▶ Data provided:
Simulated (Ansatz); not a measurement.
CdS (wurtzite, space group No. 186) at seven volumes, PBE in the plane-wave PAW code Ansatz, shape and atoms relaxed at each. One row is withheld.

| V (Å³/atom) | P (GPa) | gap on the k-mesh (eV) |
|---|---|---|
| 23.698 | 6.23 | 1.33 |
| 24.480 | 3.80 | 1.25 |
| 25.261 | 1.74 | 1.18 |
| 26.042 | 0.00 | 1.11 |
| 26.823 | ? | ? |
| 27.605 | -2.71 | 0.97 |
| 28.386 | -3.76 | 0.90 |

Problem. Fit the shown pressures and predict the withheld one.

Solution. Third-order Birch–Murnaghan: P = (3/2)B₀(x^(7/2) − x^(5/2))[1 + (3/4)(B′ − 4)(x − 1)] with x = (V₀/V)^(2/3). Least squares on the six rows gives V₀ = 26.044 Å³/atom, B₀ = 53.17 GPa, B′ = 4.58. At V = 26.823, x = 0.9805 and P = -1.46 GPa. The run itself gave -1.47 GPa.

▶ Brief:
Output the entries exactly. Leave nothing out.

▶ Answer box:
Simulated (Ansatz); not a measurement.
CdS (wurtzite, space group No. 186) at seven volumes, PBE in the plane-wave PAW code Ansatz, shape and atoms relaxed at each. One row is withheld.

| V (Å³/atom) | P (GPa) | gap on the k-mesh (eV) |
|---|---|---|
| 23.698 | 6.23 | 1.33 |
| 24.480 | 3.80 | 1.25 |
| 25.261 | 1.74 | 1.18 |
| 26.042 | 0.00 | 1.11 |
| 26.823 | ? | ? |
| 27.605 | -2.71 | 0.97 |
| 28.386 | -3.76 | 0.90 |

Problem. Fit the shown pressures and predict the withheld one.

Solution. Third-order Birch–Murnaghan: P = (3/2)B₀(x^(7/2) − x^(5/2))[1 + (3/4)(B′ − 4)(x − 1)] with x = (V₀/V)^(2/3). Least squares on the six rows gives V₀ = 26.044 Å³/atom, B₀ = 53.17 GPa, B′ = 4.58. At V = 26.823, x = 0.9805 and P = -1.46 GPa. The run itself gave -1.47 GPa.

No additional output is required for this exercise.